........

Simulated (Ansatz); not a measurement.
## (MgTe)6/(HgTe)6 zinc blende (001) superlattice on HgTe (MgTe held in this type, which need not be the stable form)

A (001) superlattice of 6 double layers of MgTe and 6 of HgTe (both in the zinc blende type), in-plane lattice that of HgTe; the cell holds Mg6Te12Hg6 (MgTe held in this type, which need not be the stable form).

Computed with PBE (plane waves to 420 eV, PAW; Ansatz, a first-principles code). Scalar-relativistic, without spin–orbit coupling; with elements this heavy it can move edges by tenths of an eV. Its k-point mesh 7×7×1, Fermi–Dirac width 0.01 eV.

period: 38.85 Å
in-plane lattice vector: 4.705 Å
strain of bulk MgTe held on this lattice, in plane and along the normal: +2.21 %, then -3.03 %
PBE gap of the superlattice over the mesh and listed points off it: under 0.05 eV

........

▸ **Work order**
Go through the data above from its first line and copy each line exactly, stopping once the line with "A (001) superlattice" has been copied.

▸ **Written reply**
Simulated (Ansatz); not a measurement.
## (MgTe)6/(HgTe)6 zinc blende (001) superlattice on HgTe (MgTe held in this type, which need not be the stable form)

A (001) superlattice of 6 double layers of MgTe and 6 of HgTe (both in the zinc blende type), in-plane lattice that of HgTe; the cell holds Mg6Te12Hg6 (MgTe held in this type, which need not be the stable form).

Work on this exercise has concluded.